**Assigned task:** Exactly the lines from the start of the data through the line containing "Q: Estimate the" should be output, with both ends kept and nothing added.

___ Extracted records

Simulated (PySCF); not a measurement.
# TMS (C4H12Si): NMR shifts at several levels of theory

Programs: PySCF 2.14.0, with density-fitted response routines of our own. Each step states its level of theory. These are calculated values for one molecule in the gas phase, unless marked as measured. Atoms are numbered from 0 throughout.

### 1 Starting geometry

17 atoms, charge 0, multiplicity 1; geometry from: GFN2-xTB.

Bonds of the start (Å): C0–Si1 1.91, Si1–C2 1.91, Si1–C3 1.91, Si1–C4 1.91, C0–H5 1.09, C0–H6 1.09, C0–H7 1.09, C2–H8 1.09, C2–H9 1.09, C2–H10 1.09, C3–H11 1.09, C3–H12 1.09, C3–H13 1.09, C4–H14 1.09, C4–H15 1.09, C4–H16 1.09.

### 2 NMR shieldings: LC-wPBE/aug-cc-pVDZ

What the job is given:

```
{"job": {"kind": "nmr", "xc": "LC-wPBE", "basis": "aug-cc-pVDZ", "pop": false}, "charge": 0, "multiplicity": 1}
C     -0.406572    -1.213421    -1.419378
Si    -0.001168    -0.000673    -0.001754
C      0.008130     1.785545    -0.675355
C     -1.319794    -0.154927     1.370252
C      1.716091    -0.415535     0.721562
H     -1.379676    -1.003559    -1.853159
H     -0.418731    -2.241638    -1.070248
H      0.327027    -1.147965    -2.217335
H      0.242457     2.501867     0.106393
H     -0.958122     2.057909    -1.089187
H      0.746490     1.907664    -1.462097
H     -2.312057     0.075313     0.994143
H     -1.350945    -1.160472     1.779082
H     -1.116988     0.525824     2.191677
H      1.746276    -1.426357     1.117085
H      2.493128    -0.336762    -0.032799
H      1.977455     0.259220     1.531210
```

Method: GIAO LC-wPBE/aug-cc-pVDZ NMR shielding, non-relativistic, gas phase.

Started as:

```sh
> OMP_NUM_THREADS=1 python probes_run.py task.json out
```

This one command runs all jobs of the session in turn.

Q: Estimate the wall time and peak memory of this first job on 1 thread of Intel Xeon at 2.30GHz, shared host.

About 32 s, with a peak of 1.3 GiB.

______

**Exercise result:**
Simulated (PySCF); not a measurement.
# TMS (C4H12Si): NMR shifts at several levels of theory

Programs: PySCF 2.14.0, with density-fitted response routines of our own. Each step states its level of theory. These are calculated values for one molecule in the gas phase, unless marked as measured. Atoms are numbered from 0 throughout.

### 1 Starting geometry

17 atoms, charge 0, multiplicity 1; geometry from: GFN2-xTB.

Bonds of the start (Å): C0–Si1 1.91, Si1–C2 1.91, Si1–C3 1.91, Si1–C4 1.91, C0–H5 1.09, C0–H6 1.09, C0–H7 1.09, C2–H8 1.09, C2–H9 1.09, C2–H10 1.09, C3–H11 1.09, C3–H12 1.09, C3–H13 1.09, C4–H14 1.09, C4–H15 1.09, C4–H16 1.09.

### 2 NMR shieldings: LC-wPBE/aug-cc-pVDZ

What the job is given:

```
{"job": {"kind": "nmr", "xc": "LC-wPBE", "basis": "aug-cc-pVDZ", "pop": false}, "charge": 0, "multiplicity": 1}
C     -0.406572    -1.213421    -1.419378
Si    -0.001168    -0.000673    -0.001754
C      0.008130     1.785545    -0.675355
C     -1.319794    -0.154927     1.370252
C      1.716091    -0.415535     0.721562
H     -1.379676    -1.003559    -1.853159
H     -0.418731    -2.241638    -1.070248
H      0.327027    -1.147965    -2.217335
H      0.242457     2.501867     0.106393
H     -0.958122     2.057909    -1.089187
H      0.746490     1.907664    -1.462097
H     -2.312057     0.075313     0.994143
H     -1.350945    -1.160472     1.779082
H     -1.116988     0.525824     2.191677
H      1.746276    -1.426357     1.117085
H      2.493128    -0.336762    -0.032799
H      1.977455     0.259220     1.531210
```

Method: GIAO LC-wPBE/aug-cc-pVDZ NMR shielding, non-relativistic, gas phase.

Started as:

```sh
> OMP_NUM_THREADS=1 python probes_run.py task.json out
```

This one command runs all jobs of the session in turn.

Q: Estimate the wall time and peak memory of this first job on 1 thread of Intel Xeon at 2.30GHz, shared host.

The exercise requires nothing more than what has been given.